### Recorded information
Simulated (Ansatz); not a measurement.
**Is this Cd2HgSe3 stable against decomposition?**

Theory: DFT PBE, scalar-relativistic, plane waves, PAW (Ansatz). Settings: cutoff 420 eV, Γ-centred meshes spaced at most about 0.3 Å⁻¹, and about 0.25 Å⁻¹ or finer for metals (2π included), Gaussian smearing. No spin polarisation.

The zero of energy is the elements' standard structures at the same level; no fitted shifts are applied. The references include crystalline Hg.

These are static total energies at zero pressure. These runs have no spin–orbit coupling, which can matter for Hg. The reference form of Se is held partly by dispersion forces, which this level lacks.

### Activity
From the first line to the last, reproduce the material word for word.

### Worked solution
Simulated (Ansatz); not a measurement.
**Is this Cd2HgSe3 stable against decomposition?**

Theory: DFT PBE, scalar-relativistic, plane waves, PAW (Ansatz). Settings: cutoff 420 eV, Γ-centred meshes spaced at most about 0.3 Å⁻¹, and about 0.25 Å⁻¹ or finer for metals (2π included), Gaussian smearing. No spin polarisation.

The zero of energy is the elements' standard structures at the same level; no fitted shifts are applied. The references include crystalline Hg.

These are static total energies at zero pressure. These runs have no spin–orbit coupling, which can matter for Hg. The reference form of Se is held partly by dispersion forces, which this level lacks.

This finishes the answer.